MATERIAL SUPPLIED Block Start

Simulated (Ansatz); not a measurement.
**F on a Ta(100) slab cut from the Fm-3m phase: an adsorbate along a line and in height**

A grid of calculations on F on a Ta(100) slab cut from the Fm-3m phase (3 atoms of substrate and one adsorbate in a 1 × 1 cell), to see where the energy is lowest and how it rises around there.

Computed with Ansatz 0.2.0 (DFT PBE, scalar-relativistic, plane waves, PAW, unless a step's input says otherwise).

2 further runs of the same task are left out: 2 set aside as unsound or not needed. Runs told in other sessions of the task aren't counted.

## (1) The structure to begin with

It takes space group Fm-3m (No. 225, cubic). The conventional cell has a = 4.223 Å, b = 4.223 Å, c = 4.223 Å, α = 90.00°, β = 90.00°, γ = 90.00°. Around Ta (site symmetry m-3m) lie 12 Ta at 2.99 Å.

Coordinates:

MATERIAL SUPPLIED Block End

REQUIREMENT
Quote all the records exactly, please, leaving none out.

RESULT
Simulated (Ansatz); not a measurement.
**F on a Ta(100) slab cut from the Fm-3m phase: an adsorbate along a line and in height**

A grid of calculations on F on a Ta(100) slab cut from the Fm-3m phase (3 atoms of substrate and one adsorbate in a 1 × 1 cell), to see where the energy is lowest and how it rises around there.

Computed with Ansatz 0.2.0 (DFT PBE, scalar-relativistic, plane waves, PAW, unless a step's input says otherwise).

2 further runs of the same task are left out: 2 set aside as unsound or not needed. Runs told in other sessions of the task aren't counted.

## (1) The structure to begin with

It takes space group Fm-3m (No. 225, cubic). The conventional cell has a = 4.223 Å, b = 4.223 Å, c = 4.223 Å, α = 90.00°, β = 90.00°, γ = 90.00°. Around Ta (site symmetry m-3m) lie 12 Ta at 2.99 Å.

Coordinates:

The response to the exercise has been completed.